▶ **Assigned task**
Restate the whole listing exactly.

_ _ _ _ _ _ _

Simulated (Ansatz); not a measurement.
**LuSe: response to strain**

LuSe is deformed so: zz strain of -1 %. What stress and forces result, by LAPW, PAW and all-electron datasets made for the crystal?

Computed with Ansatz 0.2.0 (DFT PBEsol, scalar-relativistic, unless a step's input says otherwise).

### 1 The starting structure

_ _ _ _ _ _ _

▶ **Answer box**
Simulated (Ansatz); not a measurement.
**LuSe: response to strain**

LuSe is deformed so: zz strain of -1 %. What stress and forces result, by LAPW, PAW and all-electron datasets made for the crystal?

Computed with Ansatz 0.2.0 (DFT PBEsol, scalar-relativistic, unless a step's input says otherwise).

### 1 The starting structure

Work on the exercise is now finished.